• _Activity_
All of the records should be restated word for word.

• _Material shown_
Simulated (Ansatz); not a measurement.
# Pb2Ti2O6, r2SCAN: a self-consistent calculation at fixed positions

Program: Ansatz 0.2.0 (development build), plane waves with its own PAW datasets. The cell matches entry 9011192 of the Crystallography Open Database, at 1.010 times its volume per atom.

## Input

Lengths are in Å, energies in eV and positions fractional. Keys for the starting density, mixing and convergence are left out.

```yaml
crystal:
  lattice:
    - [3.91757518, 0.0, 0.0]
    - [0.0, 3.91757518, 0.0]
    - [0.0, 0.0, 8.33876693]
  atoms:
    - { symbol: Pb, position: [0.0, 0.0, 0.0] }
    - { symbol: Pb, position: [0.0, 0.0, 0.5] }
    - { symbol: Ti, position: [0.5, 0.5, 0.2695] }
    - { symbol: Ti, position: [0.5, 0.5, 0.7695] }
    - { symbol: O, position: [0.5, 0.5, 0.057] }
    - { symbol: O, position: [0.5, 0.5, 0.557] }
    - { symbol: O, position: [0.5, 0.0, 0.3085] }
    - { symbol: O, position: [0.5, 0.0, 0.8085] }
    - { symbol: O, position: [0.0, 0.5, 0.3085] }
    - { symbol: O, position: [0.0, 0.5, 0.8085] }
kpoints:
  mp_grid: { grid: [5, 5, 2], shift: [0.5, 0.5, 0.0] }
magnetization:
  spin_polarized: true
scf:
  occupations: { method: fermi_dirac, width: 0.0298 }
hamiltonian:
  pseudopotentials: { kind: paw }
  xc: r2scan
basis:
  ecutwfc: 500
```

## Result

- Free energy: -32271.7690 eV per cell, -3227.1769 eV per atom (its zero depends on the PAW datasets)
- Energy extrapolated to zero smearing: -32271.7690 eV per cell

• _Written reply_
Simulated (Ansatz); not a measurement.
# Pb2Ti2O6, r2SCAN: a self-consistent calculation at fixed positions

Program: Ansatz 0.2.0 (development build), plane waves with its own PAW datasets. The cell matches entry 9011192 of the Crystallography Open Database, at 1.010 times its volume per atom.

## Input

Lengths are in Å, energies in eV and positions fractional. Keys for the starting density, mixing and convergence are left out.

```yaml
crystal:
  lattice:
    - [3.91757518, 0.0, 0.0]
    - [0.0, 3.91757518, 0.0]
    - [0.0, 0.0, 8.33876693]
  atoms:
    - { symbol: Pb, position: [0.0, 0.0, 0.0] }
    - { symbol: Pb, position: [0.0, 0.0, 0.5] }
    - { symbol: Ti, position: [0.5, 0.5, 0.2695] }
    - { symbol: Ti, position: [0.5, 0.5, 0.7695] }
    - { symbol: O, position: [0.5, 0.5, 0.057] }
    - { symbol: O, position: [0.5, 0.5, 0.557] }
    - { symbol: O, position: [0.5, 0.0, 0.3085] }
    - { symbol: O, position: [0.5, 0.0, 0.8085] }
    - { symbol: O, position: [0.0, 0.5, 0.3085] }
    - { symbol: O, position: [0.0, 0.5, 0.8085] }
kpoints:
  mp_grid: { grid: [5, 5, 2], shift: [0.5, 0.5, 0.0] }
magnetization:
  spin_polarized: true
scf:
  occupations: { method: fermi_dirac, width: 0.0298 }
hamiltonian:
  pseudopotentials: { kind: paw }
  xc: r2scan
basis:
  ecutwfc: 500
```

## Result

- Free energy: -32271.7690 eV per cell, -3227.1769 eV per atom (its zero depends on the PAW datasets)
- Energy extrapolated to zero smearing: -32271.7690 eV per cell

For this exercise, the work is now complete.